* [ACTION ITEM] Starting at the top of the entries, restate word for word each line up to and including the one with "how much memory?".

* [RECORDED INFORMATION]
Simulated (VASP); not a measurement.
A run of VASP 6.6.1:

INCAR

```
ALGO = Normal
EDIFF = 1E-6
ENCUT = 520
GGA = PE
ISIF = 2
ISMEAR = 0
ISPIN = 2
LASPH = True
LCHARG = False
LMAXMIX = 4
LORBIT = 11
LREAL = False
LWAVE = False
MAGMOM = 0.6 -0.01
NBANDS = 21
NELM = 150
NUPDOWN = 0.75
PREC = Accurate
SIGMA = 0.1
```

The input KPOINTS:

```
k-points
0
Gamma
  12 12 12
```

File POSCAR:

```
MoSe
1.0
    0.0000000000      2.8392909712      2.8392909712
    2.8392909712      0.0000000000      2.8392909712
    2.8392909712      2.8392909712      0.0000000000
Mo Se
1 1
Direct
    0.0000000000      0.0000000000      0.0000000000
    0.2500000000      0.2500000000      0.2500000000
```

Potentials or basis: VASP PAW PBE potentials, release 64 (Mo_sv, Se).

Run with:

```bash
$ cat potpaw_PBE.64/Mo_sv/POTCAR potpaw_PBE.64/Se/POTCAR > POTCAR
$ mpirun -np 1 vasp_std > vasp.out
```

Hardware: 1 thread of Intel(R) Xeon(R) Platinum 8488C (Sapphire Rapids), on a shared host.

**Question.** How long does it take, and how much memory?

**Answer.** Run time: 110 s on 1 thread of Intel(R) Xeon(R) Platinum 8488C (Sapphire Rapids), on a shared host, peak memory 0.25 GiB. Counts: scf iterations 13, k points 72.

* [WORKED SOLUTION]
Simulated (VASP); not a measurement.
A run of VASP 6.6.1:

INCAR

```
ALGO = Normal
EDIFF = 1E-6
ENCUT = 520
GGA = PE
ISIF = 2
ISMEAR = 0
ISPIN = 2
LASPH = True
LCHARG = False
LMAXMIX = 4
LORBIT = 11
LREAL = False
LWAVE = False
MAGMOM = 0.6 -0.01
NBANDS = 21
NELM = 150
NUPDOWN = 0.75
PREC = Accurate
SIGMA = 0.1
```

The input KPOINTS:

```
k-points
0
Gamma
  12 12 12
```

File POSCAR:

```
MoSe
1.0
    0.0000000000      2.8392909712      2.8392909712
    2.8392909712      0.0000000000      2.8392909712
    2.8392909712      2.8392909712      0.0000000000
Mo Se
1 1
Direct
    0.0000000000      0.0000000000      0.0000000000
    0.2500000000      0.2500000000      0.2500000000
```

Potentials or basis: VASP PAW PBE potentials, release 64 (Mo_sv, Se).

Run with:

```bash
$ cat potpaw_PBE.64/Mo_sv/POTCAR potpaw_PBE.64/Se/POTCAR > POTCAR
$ mpirun -np 1 vasp_std > vasp.out
```

Hardware: 1 thread of Intel(R) Xeon(R) Platinum 8488C (Sapphire Rapids), on a shared host.

**Question.** How long does it take, and how much memory?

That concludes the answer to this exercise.